## Work request
Every record is to be transcribed exactly as written.

## Data provided
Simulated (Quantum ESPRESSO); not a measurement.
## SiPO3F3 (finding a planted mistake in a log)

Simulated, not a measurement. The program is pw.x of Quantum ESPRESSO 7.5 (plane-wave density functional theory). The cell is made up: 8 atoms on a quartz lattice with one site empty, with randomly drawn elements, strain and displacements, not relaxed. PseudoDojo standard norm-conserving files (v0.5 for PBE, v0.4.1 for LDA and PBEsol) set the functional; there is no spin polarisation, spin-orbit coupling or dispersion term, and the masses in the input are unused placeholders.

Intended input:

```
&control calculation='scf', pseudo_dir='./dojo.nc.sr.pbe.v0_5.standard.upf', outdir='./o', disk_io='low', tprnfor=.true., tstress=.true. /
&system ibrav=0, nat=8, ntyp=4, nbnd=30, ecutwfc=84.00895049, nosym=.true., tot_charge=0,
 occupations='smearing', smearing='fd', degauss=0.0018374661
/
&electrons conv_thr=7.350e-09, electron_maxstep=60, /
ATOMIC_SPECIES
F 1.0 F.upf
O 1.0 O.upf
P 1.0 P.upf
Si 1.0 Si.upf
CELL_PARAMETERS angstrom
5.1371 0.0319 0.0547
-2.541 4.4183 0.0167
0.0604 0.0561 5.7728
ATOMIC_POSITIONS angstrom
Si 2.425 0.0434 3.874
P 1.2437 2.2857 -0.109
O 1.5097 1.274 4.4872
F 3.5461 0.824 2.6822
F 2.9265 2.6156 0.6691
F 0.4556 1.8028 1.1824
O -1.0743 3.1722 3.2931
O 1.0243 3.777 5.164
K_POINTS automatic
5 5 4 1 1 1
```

## Worked solution
Simulated (Quantum ESPRESSO); not a measurement.
## SiPO3F3 (finding a planted mistake in a log)

Simulated, not a measurement. The program is pw.x of Quantum ESPRESSO 7.5 (plane-wave density functional theory). The cell is made up: 8 atoms on a quartz lattice with one site empty, with randomly drawn elements, strain and displacements, not relaxed. PseudoDojo standard norm-conserving files (v0.5 for PBE, v0.4.1 for LDA and PBEsol) set the functional; there is no spin polarisation, spin-orbit coupling or dispersion term, and the masses in the input are unused placeholders.

Intended input:

```
&control calculation='scf', pseudo_dir='./dojo.nc.sr.pbe.v0_5.standard.upf', outdir='./o', disk_io='low', tprnfor=.true., tstress=.true. /
&system ibrav=0, nat=8, ntyp=4, nbnd=30, ecutwfc=84.00895049, nosym=.true., tot_charge=0,
 occupations='smearing', smearing='fd', degauss=0.0018374661
/
&electrons conv_thr=7.350e-09, electron_maxstep=60, /
ATOMIC_SPECIES
F 1.0 F.upf
O 1.0 O.upf
P 1.0 P.upf
Si 1.0 Si.upf
CELL_PARAMETERS angstrom
5.1371 0.0319 0.0547
-2.541 4.4183 0.0167
0.0604 0.0561 5.7728
ATOMIC_POSITIONS angstrom
Si 2.425 0.0434 3.874
P 1.2437 2.2857 -0.109
O 1.5097 1.274 4.4872
F 3.5461 0.824 2.6822
F 2.9265 2.6156 0.6691
F 0.4556 1.8028 1.1824
O -1.0743 3.1722 3.2931
O 1.0243 3.777 5.164
K_POINTS automatic
5 5 4 1 1 1
```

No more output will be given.